_Work request_
Each line below should be repeated exactly as it stands.

_Data_
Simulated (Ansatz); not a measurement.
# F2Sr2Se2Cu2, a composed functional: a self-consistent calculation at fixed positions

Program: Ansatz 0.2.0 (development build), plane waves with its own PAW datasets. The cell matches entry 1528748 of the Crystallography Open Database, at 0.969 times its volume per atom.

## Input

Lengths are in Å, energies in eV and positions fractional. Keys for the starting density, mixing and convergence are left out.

_Solution_
Simulated (Ansatz); not a measurement.
# F2Sr2Se2Cu2, a composed functional: a self-consistent calculation at fixed positions

Program: Ansatz 0.2.0 (development build), plane waves with its own PAW datasets. The cell matches entry 1528748 of the Crystallography Open Database, at 0.969 times its volume per atom.

## Input

Lengths are in Å, energies in eV and positions fractional. Keys for the starting density, mixing and convergence are left out.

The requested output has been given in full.